WORK INSTRUCTION:
Provide the material again, with every line intact and exact.

*** RECORD SET ***

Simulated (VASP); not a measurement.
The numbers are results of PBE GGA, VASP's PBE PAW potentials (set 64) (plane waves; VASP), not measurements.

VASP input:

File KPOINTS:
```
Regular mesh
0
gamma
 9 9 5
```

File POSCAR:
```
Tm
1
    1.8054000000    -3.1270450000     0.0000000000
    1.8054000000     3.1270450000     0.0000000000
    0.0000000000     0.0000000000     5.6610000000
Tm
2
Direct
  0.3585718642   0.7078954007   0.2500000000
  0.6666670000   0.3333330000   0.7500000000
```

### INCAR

*** End of RECORD SET ***

EXERCISE SOLUTION:
Simulated (VASP); not a measurement.
The numbers are results of PBE GGA, VASP's PBE PAW potentials (set 64) (plane waves; VASP), not measurements.

VASP input:

File KPOINTS:
```
Regular mesh
0
gamma
 9 9 5
```

File POSCAR:
```
Tm
1
    1.8054000000    -3.1270450000     0.0000000000
    1.8054000000     3.1270450000     0.0000000000
    0.0000000000     0.0000000000     5.6610000000
Tm
2
Direct
  0.3585718642   0.7078954007   0.2500000000
  0.6666670000   0.3333330000   0.7500000000
```

### INCAR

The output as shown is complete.